Given information:
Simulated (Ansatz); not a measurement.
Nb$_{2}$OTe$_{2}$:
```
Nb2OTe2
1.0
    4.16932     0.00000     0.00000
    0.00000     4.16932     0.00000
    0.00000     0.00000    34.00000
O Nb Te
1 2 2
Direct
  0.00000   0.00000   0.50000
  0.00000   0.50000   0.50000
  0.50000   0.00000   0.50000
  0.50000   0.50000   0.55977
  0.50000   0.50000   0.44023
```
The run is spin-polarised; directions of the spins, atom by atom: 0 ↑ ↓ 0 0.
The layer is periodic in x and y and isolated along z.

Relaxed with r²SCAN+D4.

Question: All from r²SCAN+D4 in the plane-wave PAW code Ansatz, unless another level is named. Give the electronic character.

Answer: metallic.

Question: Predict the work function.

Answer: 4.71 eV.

Work task:
Above are the records. Copy the lines beginning at the one that has "Answer: metallic." and ending with the one that has "Question: Predict the work function.", unchanged.

Answer area:
Answer: metallic.

Question: Predict the work function.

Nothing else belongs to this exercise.